WORK REQUEST: Return the lines exactly as they stand, from the first of the material through the line containing "Potentials or basis: VASP".

Segment Open
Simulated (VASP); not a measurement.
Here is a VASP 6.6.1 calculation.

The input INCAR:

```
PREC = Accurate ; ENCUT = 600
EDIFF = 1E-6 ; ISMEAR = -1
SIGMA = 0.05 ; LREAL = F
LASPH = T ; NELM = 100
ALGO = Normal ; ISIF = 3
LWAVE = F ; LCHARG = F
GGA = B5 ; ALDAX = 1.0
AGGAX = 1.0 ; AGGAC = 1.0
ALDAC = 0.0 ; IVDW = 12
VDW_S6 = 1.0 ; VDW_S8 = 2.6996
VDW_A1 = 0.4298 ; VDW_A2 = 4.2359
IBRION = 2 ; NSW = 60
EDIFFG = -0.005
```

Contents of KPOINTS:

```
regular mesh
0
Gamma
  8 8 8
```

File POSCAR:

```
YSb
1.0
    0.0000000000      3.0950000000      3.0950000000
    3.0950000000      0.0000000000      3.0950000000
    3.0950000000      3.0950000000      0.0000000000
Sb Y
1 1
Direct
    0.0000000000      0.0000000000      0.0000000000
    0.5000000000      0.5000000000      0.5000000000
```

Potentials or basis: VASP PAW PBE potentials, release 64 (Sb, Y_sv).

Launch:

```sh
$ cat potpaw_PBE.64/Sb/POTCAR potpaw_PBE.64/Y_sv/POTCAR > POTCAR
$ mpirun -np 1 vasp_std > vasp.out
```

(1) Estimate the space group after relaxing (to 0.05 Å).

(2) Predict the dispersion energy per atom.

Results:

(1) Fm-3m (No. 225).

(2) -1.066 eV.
Segment Closed

RESULT:
Simulated (VASP); not a measurement.
Here is a VASP 6.6.1 calculation.

The input INCAR:

```
PREC = Accurate ; ENCUT = 600
EDIFF = 1E-6 ; ISMEAR = -1
SIGMA = 0.05 ; LREAL = F
LASPH = T ; NELM = 100
ALGO = Normal ; ISIF = 3
LWAVE = F ; LCHARG = F
GGA = B5 ; ALDAX = 1.0
AGGAX = 1.0 ; AGGAC = 1.0
ALDAC = 0.0 ; IVDW = 12
VDW_S6 = 1.0 ; VDW_S8 = 2.6996
VDW_A1 = 0.4298 ; VDW_A2 = 4.2359
IBRION = 2 ; NSW = 60
EDIFFG = -0.005
```

Contents of KPOINTS:

```
regular mesh
0
Gamma
  8 8 8
```

File POSCAR:

```
YSb
1.0
    0.0000000000      3.0950000000      3.0950000000
    3.0950000000      0.0000000000      3.0950000000
    3.0950000000      3.0950000000      0.0000000000
Sb Y
1 1
Direct
    0.0000000000      0.0000000000      0.0000000000
    0.5000000000      0.5000000000      0.5000000000
```

Potentials or basis: VASP PAW PBE potentials, release 64 (Sb, Y_sv).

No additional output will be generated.